Work instruction: Each record must be printed exactly as given.

▼

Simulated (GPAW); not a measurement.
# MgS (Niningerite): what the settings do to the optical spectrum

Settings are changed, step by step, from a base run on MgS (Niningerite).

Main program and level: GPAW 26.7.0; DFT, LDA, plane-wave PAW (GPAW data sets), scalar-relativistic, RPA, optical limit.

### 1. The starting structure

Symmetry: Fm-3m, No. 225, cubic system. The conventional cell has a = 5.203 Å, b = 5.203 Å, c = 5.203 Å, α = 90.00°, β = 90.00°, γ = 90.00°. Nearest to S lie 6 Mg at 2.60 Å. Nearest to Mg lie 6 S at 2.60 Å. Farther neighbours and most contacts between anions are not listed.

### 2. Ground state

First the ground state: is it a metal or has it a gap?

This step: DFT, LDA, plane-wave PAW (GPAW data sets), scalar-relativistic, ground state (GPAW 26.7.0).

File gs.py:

▲

Expected answer:
Simulated (GPAW); not a measurement.
# MgS (Niningerite): what the settings do to the optical spectrum

Settings are changed, step by step, from a base run on MgS (Niningerite).

Main program and level: GPAW 26.7.0; DFT, LDA, plane-wave PAW (GPAW data sets), scalar-relativistic, RPA, optical limit.

### 1. The starting structure

Symmetry: Fm-3m, No. 225, cubic system. The conventional cell has a = 5.203 Å, b = 5.203 Å, c = 5.203 Å, α = 90.00°, β = 90.00°, γ = 90.00°. Nearest to S lie 6 Mg at 2.60 Å. Nearest to Mg lie 6 S at 2.60 Å. Farther neighbours and most contacts between anions are not listed.

### 2. Ground state

First the ground state: is it a metal or has it a gap?

This step: DFT, LDA, plane-wave PAW (GPAW data sets), scalar-relativistic, ground state (GPAW 26.7.0).

File gs.py:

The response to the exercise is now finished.